## REQUIRED ACTION
The data below should be copied over with complete accuracy.

________________

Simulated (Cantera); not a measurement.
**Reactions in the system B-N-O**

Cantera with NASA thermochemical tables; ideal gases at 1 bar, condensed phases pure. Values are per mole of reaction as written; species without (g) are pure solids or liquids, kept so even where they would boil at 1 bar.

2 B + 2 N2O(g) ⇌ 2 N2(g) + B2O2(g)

________________

## EXERCISE RESPONSE
Simulated (Cantera); not a measurement.
**Reactions in the system B-N-O**

Cantera with NASA thermochemical tables; ideal gases at 1 bar, condensed phases pure. Values are per mole of reaction as written; species without (g) are pure solids or liquids, kept so even where they would boil at 1 bar.

2 B + 2 N2O(g) ⇌ 2 N2(g) + B2O2(g)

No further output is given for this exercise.